************
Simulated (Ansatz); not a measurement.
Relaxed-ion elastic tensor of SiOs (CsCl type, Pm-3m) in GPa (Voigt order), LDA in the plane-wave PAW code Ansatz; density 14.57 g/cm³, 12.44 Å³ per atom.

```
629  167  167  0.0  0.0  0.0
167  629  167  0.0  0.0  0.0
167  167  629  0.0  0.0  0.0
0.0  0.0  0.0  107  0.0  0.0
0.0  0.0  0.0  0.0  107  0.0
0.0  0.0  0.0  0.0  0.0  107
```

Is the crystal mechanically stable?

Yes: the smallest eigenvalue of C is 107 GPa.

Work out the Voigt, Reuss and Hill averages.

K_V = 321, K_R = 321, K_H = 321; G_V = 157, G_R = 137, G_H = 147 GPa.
************

▶ **Required action**
Word for word, write out each entry shown above.

▶ **Worked solution**
Simulated (Ansatz); not a measurement.
Relaxed-ion elastic tensor of SiOs (CsCl type, Pm-3m) in GPa (Voigt order), LDA in the plane-wave PAW code Ansatz; density 14.57 g/cm³, 12.44 Å³ per atom.

```
629  167  167  0.0  0.0  0.0
167  629  167  0.0  0.0  0.0
167  167  629  0.0  0.0  0.0
0.0  0.0  0.0  107  0.0  0.0
0.0  0.0  0.0  0.0  107  0.0
0.0  0.0  0.0  0.0  0.0  107
```

Is the crystal mechanically stable?

Yes: the smallest eigenvalue of C is 107 GPa.

Work out the Voigt, Reuss and Hill averages.

K_V = 321, K_R = 321, K_H = 321; G_V = 157, G_R = 137, G_H = 147 GPa.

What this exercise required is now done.